▶ [Task item]: Send back exactly the lines from the opening line of the records below through the one with "The run was".

=== Begin Enclosure ===

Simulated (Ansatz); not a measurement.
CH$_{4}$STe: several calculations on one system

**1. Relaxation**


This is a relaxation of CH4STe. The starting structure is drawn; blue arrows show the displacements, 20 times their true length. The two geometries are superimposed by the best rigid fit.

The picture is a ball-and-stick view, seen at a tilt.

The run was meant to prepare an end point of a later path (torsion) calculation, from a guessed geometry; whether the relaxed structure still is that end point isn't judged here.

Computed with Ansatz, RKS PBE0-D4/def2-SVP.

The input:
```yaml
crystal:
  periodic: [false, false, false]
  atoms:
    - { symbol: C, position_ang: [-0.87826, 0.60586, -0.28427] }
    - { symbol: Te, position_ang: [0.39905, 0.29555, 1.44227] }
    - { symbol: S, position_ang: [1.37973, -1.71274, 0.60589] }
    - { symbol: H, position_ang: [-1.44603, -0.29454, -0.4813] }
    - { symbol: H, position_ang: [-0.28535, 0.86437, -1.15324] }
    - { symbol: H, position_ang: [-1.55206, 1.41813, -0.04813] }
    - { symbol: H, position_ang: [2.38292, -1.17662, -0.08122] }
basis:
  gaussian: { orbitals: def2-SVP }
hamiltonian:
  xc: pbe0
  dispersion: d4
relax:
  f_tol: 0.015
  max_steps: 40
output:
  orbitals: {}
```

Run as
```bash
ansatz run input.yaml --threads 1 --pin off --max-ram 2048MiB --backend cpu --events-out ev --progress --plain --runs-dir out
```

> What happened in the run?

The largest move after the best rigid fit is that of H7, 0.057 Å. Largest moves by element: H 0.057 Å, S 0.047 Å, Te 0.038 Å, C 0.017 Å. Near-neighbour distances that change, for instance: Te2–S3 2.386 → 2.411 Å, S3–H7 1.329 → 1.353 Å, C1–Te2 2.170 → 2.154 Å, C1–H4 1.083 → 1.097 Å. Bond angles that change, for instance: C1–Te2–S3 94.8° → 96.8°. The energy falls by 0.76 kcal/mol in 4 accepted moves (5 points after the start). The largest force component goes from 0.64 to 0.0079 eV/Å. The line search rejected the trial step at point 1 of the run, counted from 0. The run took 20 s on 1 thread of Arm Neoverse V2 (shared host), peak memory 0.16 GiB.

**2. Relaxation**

=== End Enclosure ===

▶ [Solution]:
Simulated (Ansatz); not a measurement.
CH$_{4}$STe: several calculations on one system

**1. Relaxation**


This is a relaxation of CH4STe. The starting structure is drawn; blue arrows show the displacements, 20 times their true length. The two geometries are superimposed by the best rigid fit.

The picture is a ball-and-stick view, seen at a tilt.

The run was meant to prepare an end point of a later path (torsion) calculation, from a guessed geometry; whether the relaxed structure still is that end point isn't judged here.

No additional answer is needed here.